■ **Work task**
Look below for the line holding "- Free energy: -71998.8975" and the line holding "- Spin: not polarised". Transcribe exactly those lines and all lines between them, nothing more.

______

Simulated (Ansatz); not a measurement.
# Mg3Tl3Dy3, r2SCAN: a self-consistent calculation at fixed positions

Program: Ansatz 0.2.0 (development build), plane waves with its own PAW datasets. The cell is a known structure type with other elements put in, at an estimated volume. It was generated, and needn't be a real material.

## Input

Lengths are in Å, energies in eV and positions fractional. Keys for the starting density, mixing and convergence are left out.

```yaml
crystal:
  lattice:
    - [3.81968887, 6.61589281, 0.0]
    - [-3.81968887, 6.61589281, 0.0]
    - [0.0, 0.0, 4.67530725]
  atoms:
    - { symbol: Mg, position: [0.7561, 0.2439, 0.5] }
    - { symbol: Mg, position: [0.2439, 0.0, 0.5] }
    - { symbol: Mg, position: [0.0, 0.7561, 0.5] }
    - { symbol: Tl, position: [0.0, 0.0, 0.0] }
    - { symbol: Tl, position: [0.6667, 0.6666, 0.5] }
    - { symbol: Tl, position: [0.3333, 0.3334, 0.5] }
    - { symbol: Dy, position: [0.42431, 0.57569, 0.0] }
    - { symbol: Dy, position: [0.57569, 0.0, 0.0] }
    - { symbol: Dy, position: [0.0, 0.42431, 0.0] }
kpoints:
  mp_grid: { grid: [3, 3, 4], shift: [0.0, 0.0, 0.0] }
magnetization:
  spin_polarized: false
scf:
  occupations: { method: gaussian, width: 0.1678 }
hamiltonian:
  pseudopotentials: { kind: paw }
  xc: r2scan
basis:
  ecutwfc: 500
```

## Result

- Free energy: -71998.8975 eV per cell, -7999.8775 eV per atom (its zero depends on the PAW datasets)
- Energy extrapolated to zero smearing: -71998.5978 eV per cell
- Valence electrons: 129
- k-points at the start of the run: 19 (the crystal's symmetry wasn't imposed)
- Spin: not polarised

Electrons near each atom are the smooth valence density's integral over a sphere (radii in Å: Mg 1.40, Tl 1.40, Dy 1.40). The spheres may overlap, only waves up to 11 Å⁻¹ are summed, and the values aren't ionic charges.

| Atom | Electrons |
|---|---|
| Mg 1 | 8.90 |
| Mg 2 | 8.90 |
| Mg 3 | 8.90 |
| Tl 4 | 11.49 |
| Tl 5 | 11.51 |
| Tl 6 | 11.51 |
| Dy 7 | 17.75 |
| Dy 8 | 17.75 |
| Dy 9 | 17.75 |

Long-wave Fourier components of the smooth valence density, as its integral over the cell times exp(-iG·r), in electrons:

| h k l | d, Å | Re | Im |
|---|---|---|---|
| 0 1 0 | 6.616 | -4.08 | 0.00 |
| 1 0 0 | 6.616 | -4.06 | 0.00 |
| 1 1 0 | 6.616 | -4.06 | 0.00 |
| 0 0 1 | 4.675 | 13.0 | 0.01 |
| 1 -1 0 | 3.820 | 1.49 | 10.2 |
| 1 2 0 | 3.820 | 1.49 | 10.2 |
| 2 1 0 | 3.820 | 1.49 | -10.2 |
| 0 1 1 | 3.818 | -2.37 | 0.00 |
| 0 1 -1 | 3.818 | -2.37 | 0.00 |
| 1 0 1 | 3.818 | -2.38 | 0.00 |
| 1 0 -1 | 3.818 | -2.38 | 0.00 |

______

■ **Result**
- Free energy: -71998.8975 eV per cell, -7999.8775 eV per atom (its zero depends on the PAW datasets)
- Energy extrapolated to zero smearing: -71998.5978 eV per cell
- Valence electrons: 129
- k-points at the start of the run: 19 (the crystal's symmetry wasn't imposed)
- Spin: not polarised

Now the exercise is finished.